» **Work instruction**
The listing below is to be reproduced in full, character for character.

» **Given records**
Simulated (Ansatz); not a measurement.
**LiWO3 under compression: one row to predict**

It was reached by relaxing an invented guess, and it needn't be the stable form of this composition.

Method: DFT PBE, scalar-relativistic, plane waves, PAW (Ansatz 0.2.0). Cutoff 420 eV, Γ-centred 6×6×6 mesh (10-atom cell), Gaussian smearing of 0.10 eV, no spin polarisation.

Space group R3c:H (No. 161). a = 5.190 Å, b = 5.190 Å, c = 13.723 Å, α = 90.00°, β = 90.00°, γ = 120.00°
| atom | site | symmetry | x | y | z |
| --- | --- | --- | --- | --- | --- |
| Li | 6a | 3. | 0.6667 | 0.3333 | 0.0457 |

» **Task output**
Simulated (Ansatz); not a measurement.
**LiWO3 under compression: one row to predict**

It was reached by relaxing an invented guess, and it needn't be the stable form of this composition.

Method: DFT PBE, scalar-relativistic, plane waves, PAW (Ansatz 0.2.0). Cutoff 420 eV, Γ-centred 6×6×6 mesh (10-atom cell), Gaussian smearing of 0.10 eV, no spin polarisation.

Space group R3c:H (No. 161). a = 5.190 Å, b = 5.190 Å, c = 13.723 Å, α = 90.00°, β = 90.00°, γ = 120.00°
| atom | site | symmetry | x | y | z |
| --- | --- | --- | --- | --- | --- |
| Li | 6a | 3. | 0.6667 | 0.3333 | 0.0457 |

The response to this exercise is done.